→ WORK REQUEST
Give back every line of the data below exactly.

______________________________

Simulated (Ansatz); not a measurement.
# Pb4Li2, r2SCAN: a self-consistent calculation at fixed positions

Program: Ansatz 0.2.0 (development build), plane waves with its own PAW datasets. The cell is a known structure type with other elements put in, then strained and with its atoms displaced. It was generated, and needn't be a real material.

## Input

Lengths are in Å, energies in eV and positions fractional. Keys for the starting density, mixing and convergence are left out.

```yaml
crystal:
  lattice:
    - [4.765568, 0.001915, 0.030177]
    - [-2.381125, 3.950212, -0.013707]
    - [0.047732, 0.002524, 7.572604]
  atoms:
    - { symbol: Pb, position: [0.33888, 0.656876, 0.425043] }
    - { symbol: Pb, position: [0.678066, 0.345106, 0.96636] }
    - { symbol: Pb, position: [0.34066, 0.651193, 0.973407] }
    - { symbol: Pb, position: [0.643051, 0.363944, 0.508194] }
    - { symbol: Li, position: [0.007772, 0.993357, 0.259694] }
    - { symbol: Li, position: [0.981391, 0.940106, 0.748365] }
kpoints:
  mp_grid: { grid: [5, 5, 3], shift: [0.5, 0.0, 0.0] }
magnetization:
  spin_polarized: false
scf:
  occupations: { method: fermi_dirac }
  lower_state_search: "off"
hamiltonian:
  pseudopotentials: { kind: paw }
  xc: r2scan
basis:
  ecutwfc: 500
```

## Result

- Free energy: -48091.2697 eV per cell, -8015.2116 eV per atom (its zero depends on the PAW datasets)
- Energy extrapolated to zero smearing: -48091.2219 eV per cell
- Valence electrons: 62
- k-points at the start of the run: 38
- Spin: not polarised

______________________________

→ ANSWER SPACE
Simulated (Ansatz); not a measurement.
# Pb4Li2, r2SCAN: a self-consistent calculation at fixed positions

Program: Ansatz 0.2.0 (development build), plane waves with its own PAW datasets. The cell is a known structure type with other elements put in, then strained and with its atoms displaced. It was generated, and needn't be a real material.

## Input

Lengths are in Å, energies in eV and positions fractional. Keys for the starting density, mixing and convergence are left out.

```yaml
crystal:
  lattice:
    - [4.765568, 0.001915, 0.030177]
    - [-2.381125, 3.950212, -0.013707]
    - [0.047732, 0.002524, 7.572604]
  atoms:
    - { symbol: Pb, position: [0.33888, 0.656876, 0.425043] }
    - { symbol: Pb, position: [0.678066, 0.345106, 0.96636] }
    - { symbol: Pb, position: [0.34066, 0.651193, 0.973407] }
    - { symbol: Pb, position: [0.643051, 0.363944, 0.508194] }
    - { symbol: Li, position: [0.007772, 0.993357, 0.259694] }
    - { symbol: Li, position: [0.981391, 0.940106, 0.748365] }
kpoints:
  mp_grid: { grid: [5, 5, 3], shift: [0.5, 0.0, 0.0] }
magnetization:
  spin_polarized: false
scf:
  occupations: { method: fermi_dirac }
  lower_state_search: "off"
hamiltonian:
  pseudopotentials: { kind: paw }
  xc: r2scan
basis:
  ecutwfc: 500
```

## Result

- Free energy: -48091.2697 eV per cell, -8015.2116 eV per atom (its zero depends on the PAW datasets)
- Energy extrapolated to zero smearing: -48091.2219 eV per cell
- Valence electrons: 62
- k-points at the start of the run: 38
- Spin: not polarised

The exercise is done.